**Study material**
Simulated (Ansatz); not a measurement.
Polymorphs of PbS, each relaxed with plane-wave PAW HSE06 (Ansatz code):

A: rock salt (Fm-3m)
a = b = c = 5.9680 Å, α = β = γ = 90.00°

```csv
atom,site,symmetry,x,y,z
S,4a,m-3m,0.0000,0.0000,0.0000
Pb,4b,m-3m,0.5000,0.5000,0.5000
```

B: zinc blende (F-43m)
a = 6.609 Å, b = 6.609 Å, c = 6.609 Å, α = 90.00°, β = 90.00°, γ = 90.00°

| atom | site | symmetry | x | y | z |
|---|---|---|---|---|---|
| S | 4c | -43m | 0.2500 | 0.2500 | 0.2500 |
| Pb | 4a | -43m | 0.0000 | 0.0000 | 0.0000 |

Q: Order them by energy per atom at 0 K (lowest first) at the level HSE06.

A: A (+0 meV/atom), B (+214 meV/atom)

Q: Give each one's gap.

**Work task**
Up to and including the line containing "A: A (+0 meV/atom), B (+214 meV/atom)", please write out the listing exactly, starting from its first line.

**Response**
Simulated (Ansatz); not a measurement.
Polymorphs of PbS, each relaxed with plane-wave PAW HSE06 (Ansatz code):

A: rock salt (Fm-3m)
a = b = c = 5.9680 Å, α = β = γ = 90.00°

```csv
atom,site,symmetry,x,y,z
S,4a,m-3m,0.0000,0.0000,0.0000
Pb,4b,m-3m,0.5000,0.5000,0.5000
```

B: zinc blende (F-43m)
a = 6.609 Å, b = 6.609 Å, c = 6.609 Å, α = 90.00°, β = 90.00°, γ = 90.00°

| atom | site | symmetry | x | y | z |
|---|---|---|---|---|---|
| S | 4c | -43m | 0.2500 | 0.2500 | 0.2500 |
| Pb | 4a | -43m | 0.0000 | 0.0000 | 0.0000 |

Q: Order them by energy per atom at 0 K (lowest first) at the level HSE06.

A: A (+0 meV/atom), B (+214 meV/atom)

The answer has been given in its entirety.